- _Input data_:
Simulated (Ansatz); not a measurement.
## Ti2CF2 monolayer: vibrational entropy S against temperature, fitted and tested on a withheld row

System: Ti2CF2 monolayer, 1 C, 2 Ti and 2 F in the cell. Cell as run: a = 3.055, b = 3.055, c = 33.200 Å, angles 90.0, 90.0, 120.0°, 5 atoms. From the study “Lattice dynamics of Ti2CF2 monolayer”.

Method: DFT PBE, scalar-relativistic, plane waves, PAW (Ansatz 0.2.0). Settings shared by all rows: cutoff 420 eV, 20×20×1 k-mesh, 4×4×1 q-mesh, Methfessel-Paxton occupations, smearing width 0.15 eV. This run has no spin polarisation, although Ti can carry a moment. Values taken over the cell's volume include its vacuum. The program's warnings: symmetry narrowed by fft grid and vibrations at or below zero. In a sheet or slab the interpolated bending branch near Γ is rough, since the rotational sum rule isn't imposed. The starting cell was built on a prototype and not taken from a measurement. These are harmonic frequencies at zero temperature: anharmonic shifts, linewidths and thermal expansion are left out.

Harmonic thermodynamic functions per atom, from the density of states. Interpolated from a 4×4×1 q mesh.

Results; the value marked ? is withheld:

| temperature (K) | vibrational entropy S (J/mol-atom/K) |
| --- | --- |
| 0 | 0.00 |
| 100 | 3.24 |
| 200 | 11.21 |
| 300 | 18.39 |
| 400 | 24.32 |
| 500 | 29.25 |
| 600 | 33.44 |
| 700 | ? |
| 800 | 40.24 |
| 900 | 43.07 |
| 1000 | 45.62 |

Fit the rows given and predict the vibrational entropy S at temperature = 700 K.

- _Required action_:
The records above must be retyped in full, exactly as written.

- _Your solution_:
Simulated (Ansatz); not a measurement.
## Ti2CF2 monolayer: vibrational entropy S against temperature, fitted and tested on a withheld row

System: Ti2CF2 monolayer, 1 C, 2 Ti and 2 F in the cell. Cell as run: a = 3.055, b = 3.055, c = 33.200 Å, angles 90.0, 90.0, 120.0°, 5 atoms. From the study “Lattice dynamics of Ti2CF2 monolayer”.

Method: DFT PBE, scalar-relativistic, plane waves, PAW (Ansatz 0.2.0). Settings shared by all rows: cutoff 420 eV, 20×20×1 k-mesh, 4×4×1 q-mesh, Methfessel-Paxton occupations, smearing width 0.15 eV. This run has no spin polarisation, although Ti can carry a moment. Values taken over the cell's volume include its vacuum. The program's warnings: symmetry narrowed by fft grid and vibrations at or below zero. In a sheet or slab the interpolated bending branch near Γ is rough, since the rotational sum rule isn't imposed. The starting cell was built on a prototype and not taken from a measurement. These are harmonic frequencies at zero temperature: anharmonic shifts, linewidths and thermal expansion are left out.

Harmonic thermodynamic functions per atom, from the density of states. Interpolated from a 4×4×1 q mesh.

Results; the value marked ? is withheld:

| temperature (K) | vibrational entropy S (J/mol-atom/K) |
| --- | --- |
| 0 | 0.00 |
| 100 | 3.24 |
| 200 | 11.21 |
| 300 | 18.39 |
| 400 | 24.32 |
| 500 | 29.25 |
| 600 | 33.44 |
| 700 | ? |
| 800 | 40.24 |
| 900 | 43.07 |
| 1000 | 45.62 |

Fit the rows given and predict the vibrational entropy S at temperature = 700 K.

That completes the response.